• Work item: When you answer, restate the entries below without altering anything.

• Available data:
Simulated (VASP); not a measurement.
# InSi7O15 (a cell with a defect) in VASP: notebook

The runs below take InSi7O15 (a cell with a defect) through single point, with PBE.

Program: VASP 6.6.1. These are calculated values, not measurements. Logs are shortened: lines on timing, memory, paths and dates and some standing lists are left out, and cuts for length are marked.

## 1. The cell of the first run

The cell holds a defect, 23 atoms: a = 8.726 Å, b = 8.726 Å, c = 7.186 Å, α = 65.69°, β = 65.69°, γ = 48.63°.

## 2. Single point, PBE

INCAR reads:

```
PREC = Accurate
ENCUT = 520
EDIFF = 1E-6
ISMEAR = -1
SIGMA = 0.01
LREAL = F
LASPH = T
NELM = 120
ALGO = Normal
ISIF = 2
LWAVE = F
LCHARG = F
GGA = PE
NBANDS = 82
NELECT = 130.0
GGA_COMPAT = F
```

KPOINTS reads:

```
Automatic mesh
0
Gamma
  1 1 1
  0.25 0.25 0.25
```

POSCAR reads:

• Answer section:
Simulated (VASP); not a measurement.
# InSi7O15 (a cell with a defect) in VASP: notebook

The runs below take InSi7O15 (a cell with a defect) through single point, with PBE.

Program: VASP 6.6.1. These are calculated values, not measurements. Logs are shortened: lines on timing, memory, paths and dates and some standing lists are left out, and cuts for length are marked.

## 1. The cell of the first run

The cell holds a defect, 23 atoms: a = 8.726 Å, b = 8.726 Å, c = 7.186 Å, α = 65.69°, β = 65.69°, γ = 48.63°.

## 2. Single point, PBE

INCAR reads:

```
PREC = Accurate
ENCUT = 520
EDIFF = 1E-6
ISMEAR = -1
SIGMA = 0.01
LREAL = F
LASPH = T
NELM = 120
ALGO = Normal
ISIF = 2
LWAVE = F
LCHARG = F
GGA = PE
NBANDS = 82
NELECT = 130.0
GGA_COMPAT = F
```

KPOINTS reads:

```
Automatic mesh
0
Gamma
  1 1 1
  0.25 0.25 0.25
```

POSCAR reads:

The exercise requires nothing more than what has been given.